:: DATA FOR REVIEW ::
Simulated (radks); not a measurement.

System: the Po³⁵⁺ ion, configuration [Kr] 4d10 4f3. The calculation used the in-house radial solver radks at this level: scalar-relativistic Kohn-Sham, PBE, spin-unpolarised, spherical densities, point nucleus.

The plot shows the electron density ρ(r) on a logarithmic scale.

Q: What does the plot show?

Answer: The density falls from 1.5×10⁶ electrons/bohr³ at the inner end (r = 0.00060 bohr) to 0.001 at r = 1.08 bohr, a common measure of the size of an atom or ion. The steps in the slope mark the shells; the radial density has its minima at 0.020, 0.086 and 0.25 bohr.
:::

EXERCISE
Quote exactly the stretch of lines above that starts at the first one and ends at the line with "Q: What does the plot show?", and nothing beyond it.

RESPONSE AREA
Simulated (radks); not a measurement.

System: the Po³⁵⁺ ion, configuration [Kr] 4d10 4f3. The calculation used the in-house radial solver radks at this level: scalar-relativistic Kohn-Sham, PBE, spin-unpolarised, spherical densities, point nucleus.

The plot shows the electron density ρ(r) on a logarithmic scale.

Q: What does the plot show?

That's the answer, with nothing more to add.